[[ AVAILABLE DATA, beginning ]]

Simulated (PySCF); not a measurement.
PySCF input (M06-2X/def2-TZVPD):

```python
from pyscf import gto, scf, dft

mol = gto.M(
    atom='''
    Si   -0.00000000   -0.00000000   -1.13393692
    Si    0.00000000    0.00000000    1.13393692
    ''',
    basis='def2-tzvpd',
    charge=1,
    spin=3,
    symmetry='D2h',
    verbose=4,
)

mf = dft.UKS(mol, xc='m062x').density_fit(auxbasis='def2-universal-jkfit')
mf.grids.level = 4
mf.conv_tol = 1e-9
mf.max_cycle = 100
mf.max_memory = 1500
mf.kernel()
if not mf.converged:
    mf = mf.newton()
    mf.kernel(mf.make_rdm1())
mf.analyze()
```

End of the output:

[[ AVAILABLE DATA, end ]]

REQUIREMENT: Give back all of the records exactly as they were provided above.

WRITTEN RESPONSE:
Simulated (PySCF); not a measurement.
PySCF input (M06-2X/def2-TZVPD):

```python
from pyscf import gto, scf, dft

mol = gto.M(
    atom='''
    Si   -0.00000000   -0.00000000   -1.13393692
    Si    0.00000000    0.00000000    1.13393692
    ''',
    basis='def2-tzvpd',
    charge=1,
    spin=3,
    symmetry='D2h',
    verbose=4,
)

mf = dft.UKS(mol, xc='m062x').density_fit(auxbasis='def2-universal-jkfit')
mf.grids.level = 4
mf.conv_tol = 1e-9
mf.max_cycle = 100
mf.max_memory = 1500
mf.kernel()
if not mf.converged:
    mf = mf.newton()
    mf.kernel(mf.make_rdm1())
mf.analyze()
```

End of the output:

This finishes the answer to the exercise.